Requirement -> Transcribe the records below exactly, from their first line through the line containing "1.24 eV at this". Omit every line after it.

[[ Data for analysis open ]]

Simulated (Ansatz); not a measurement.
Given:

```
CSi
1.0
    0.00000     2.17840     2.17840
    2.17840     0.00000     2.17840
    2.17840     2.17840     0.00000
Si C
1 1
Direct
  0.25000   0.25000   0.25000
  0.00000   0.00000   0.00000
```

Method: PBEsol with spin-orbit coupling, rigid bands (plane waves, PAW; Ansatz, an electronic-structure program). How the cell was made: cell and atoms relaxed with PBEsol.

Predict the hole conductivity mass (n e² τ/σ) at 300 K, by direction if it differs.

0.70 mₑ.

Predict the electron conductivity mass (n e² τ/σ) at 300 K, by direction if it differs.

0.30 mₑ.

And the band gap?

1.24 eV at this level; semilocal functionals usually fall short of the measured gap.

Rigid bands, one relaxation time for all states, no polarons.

[[ Data for analysis closed ]]

Written reply ->
Simulated (Ansatz); not a measurement.
Given:

```
CSi
1.0
    0.00000     2.17840     2.17840
    2.17840     0.00000     2.17840
    2.17840     2.17840     0.00000
Si C
1 1
Direct
  0.25000   0.25000   0.25000
  0.00000   0.00000   0.00000
```

Method: PBEsol with spin-orbit coupling, rigid bands (plane waves, PAW; Ansatz, an electronic-structure program). How the cell was made: cell and atoms relaxed with PBEsol.

Predict the hole conductivity mass (n e² τ/σ) at 300 K, by direction if it differs.

0.70 mₑ.

Predict the electron conductivity mass (n e² τ/σ) at 300 K, by direction if it differs.

0.30 mₑ.

And the band gap?

1.24 eV at this level; semilocal functionals usually fall short of the measured gap.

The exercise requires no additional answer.